REQUIRED ACTION: A faithful transcription of all lines below is the expected answer.

———
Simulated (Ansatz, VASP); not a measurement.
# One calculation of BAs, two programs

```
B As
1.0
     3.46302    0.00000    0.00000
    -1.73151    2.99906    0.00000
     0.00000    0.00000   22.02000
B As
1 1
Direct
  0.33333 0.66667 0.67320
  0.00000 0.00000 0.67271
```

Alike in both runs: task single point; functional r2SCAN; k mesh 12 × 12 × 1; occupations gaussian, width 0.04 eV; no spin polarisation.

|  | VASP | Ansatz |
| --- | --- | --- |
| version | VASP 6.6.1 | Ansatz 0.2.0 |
———

PROBLEM SOLUTION:
Simulated (Ansatz, VASP); not a measurement.
# One calculation of BAs, two programs

```
B As
1.0
     3.46302    0.00000    0.00000
    -1.73151    2.99906    0.00000
     0.00000    0.00000   22.02000
B As
1 1
Direct
  0.33333 0.66667 0.67320
  0.00000 0.00000 0.67271
```

Alike in both runs: task single point; functional r2SCAN; k mesh 12 × 12 × 1; occupations gaussian, width 0.04 eV; no spin polarisation.

|  | VASP | Ansatz |
| --- | --- | --- |
| version | VASP 6.6.1 | Ansatz 0.2.0 |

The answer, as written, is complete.